**Assignment**
Each record below needs to be written out exactly as it reads.

[Record excerpts]
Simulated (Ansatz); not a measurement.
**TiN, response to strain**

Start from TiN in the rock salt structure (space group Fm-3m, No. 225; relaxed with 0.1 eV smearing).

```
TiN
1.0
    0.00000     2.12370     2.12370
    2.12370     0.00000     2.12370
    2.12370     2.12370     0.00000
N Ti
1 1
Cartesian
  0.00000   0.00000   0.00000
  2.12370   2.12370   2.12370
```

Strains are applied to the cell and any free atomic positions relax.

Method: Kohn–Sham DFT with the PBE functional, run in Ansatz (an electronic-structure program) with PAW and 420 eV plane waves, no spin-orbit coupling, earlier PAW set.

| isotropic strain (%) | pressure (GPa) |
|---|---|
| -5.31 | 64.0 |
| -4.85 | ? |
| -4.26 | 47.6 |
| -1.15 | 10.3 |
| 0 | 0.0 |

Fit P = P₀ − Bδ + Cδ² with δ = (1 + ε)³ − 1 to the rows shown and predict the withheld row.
[/Record excerpts]

**Task solution**
Simulated (Ansatz); not a measurement.
**TiN, response to strain**

Start from TiN in the rock salt structure (space group Fm-3m, No. 225; relaxed with 0.1 eV smearing).

```
TiN
1.0
    0.00000     2.12370     2.12370
    2.12370     0.00000     2.12370
    2.12370     2.12370     0.00000
N Ti
1 1
Cartesian
  0.00000   0.00000   0.00000
  2.12370   2.12370   2.12370
```

Strains are applied to the cell and any free atomic positions relax.

Method: Kohn–Sham DFT with the PBE functional, run in Ansatz (an electronic-structure program) with PAW and 420 eV plane waves, no spin-orbit coupling, earlier PAW set.

| isotropic strain (%) | pressure (GPa) |
|---|---|
| -5.31 | 64.0 |
| -4.85 | ? |
| -4.26 | 47.6 |
| -1.15 | 10.3 |
| 0 | 0.0 |

Fit P = P₀ − Bδ + Cδ² with δ = (1 + ε)³ − 1 to the rows shown and predict the withheld row.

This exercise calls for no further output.